Write out all of the entries below word for word.

╭─ Study material
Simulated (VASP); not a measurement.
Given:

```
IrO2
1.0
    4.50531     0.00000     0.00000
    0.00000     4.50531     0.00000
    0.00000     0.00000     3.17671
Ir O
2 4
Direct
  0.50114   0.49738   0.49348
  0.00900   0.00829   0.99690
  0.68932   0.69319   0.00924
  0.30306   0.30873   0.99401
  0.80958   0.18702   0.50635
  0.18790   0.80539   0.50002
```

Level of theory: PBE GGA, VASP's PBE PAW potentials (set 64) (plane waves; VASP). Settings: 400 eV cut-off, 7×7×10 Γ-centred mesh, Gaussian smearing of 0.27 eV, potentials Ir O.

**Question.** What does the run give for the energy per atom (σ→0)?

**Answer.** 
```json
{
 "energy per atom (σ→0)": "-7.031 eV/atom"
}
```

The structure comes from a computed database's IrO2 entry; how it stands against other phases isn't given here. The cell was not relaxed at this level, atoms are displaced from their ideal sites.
╰─

Problem solution
Simulated (VASP); not a measurement.
Given:

```
IrO2
1.0
    4.50531     0.00000     0.00000
    0.00000     4.50531     0.00000
    0.00000     0.00000     3.17671
Ir O
2 4
Direct
  0.50114   0.49738   0.49348
  0.00900   0.00829   0.99690
  0.68932   0.69319   0.00924
  0.30306   0.30873   0.99401
  0.80958   0.18702   0.50635
  0.18790   0.80539   0.50002
```

Level of theory: PBE GGA, VASP's PBE PAW potentials (set 64) (plane waves; VASP). Settings: 400 eV cut-off, 7×7×10 Γ-centred mesh, Gaussian smearing of 0.27 eV, potentials Ir O.

**Question.** What does the run give for the energy per atom (σ→0)?

**Answer.** 
```json
{
 "energy per atom (σ→0)": "-7.031 eV/atom"
}
```

The structure comes from a computed database's IrO2 entry; how it stands against other phases isn't given here. The cell was not relaxed at this level, atoms are displaced from their ideal sites.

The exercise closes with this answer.